• _Material shown_
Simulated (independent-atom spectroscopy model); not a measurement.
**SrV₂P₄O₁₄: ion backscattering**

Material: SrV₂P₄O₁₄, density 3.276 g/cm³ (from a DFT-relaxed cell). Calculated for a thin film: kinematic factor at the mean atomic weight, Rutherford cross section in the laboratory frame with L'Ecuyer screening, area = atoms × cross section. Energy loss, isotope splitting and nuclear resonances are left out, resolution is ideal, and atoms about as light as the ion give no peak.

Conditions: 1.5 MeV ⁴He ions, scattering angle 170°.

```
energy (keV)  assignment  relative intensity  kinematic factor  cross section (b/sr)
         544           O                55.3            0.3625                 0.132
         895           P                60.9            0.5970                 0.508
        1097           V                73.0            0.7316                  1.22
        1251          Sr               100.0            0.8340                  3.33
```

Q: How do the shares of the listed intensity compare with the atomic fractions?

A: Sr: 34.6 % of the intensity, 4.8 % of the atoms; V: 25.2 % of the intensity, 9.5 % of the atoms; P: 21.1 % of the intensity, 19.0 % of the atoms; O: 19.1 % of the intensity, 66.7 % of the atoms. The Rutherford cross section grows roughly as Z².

• _Work task_
Could you repeat exactly the lines above from the line with "Conditions: 1.5 MeV" up to and including the line with "Q: How do the", and only those?

• _Your response_
Conditions: 1.5 MeV ⁴He ions, scattering angle 170°.

```
energy (keV)  assignment  relative intensity  kinematic factor  cross section (b/sr)
         544           O                55.3            0.3625                 0.132
         895           P                60.9            0.5970                 0.508
        1097           V                73.0            0.7316                  1.22
        1251          Sr               100.0            0.8340                  3.33
```

Q: How do the shares of the listed intensity compare with the atomic fractions?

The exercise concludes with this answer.